____ Source material

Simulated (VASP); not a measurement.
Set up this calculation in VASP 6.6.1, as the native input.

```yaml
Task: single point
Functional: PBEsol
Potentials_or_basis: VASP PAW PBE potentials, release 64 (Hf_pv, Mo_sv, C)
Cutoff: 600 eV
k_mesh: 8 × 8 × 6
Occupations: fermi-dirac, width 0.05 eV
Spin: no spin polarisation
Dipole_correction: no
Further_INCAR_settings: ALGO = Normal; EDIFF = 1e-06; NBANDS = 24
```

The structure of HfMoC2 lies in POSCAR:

________

■ **Action item**
With nothing left out, output the whole listing exactly.

■ **Your solution**
Simulated (VASP); not a measurement.
Set up this calculation in VASP 6.6.1, as the native input.

```yaml
Task: single point
Functional: PBEsol
Potentials_or_basis: VASP PAW PBE potentials, release 64 (Hf_pv, Mo_sv, C)
Cutoff: 600 eV
k_mesh: 8 × 8 × 6
Occupations: fermi-dirac, width 0.05 eV
Spin: no spin polarisation
Dipole_correction: no
Further_INCAR_settings: ALGO = Normal; EDIFF = 1e-06; NBANDS = 24
```

The structure of HfMoC2 lies in POSCAR:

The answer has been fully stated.